= Records supplied =
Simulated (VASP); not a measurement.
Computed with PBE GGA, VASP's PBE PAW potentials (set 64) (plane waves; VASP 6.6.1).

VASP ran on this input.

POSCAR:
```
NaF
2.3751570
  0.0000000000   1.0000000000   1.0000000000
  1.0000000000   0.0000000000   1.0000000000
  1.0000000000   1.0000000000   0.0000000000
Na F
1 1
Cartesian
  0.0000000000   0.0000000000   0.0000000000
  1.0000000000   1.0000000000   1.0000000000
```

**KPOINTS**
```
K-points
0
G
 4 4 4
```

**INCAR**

= Assigned task =
Having read the entries, repeat them all exactly.

= Result =
Simulated (VASP); not a measurement.
Computed with PBE GGA, VASP's PBE PAW potentials (set 64) (plane waves; VASP 6.6.1).

VASP ran on this input.

POSCAR:
```
NaF
2.3751570
  0.0000000000   1.0000000000   1.0000000000
  1.0000000000   0.0000000000   1.0000000000
  1.0000000000   1.0000000000   0.0000000000
Na F
1 1
Cartesian
  0.0000000000   0.0000000000   0.0000000000
  1.0000000000   1.0000000000   1.0000000000
```

**KPOINTS**
```
K-points
0
G
 4 4 4
```

**INCAR**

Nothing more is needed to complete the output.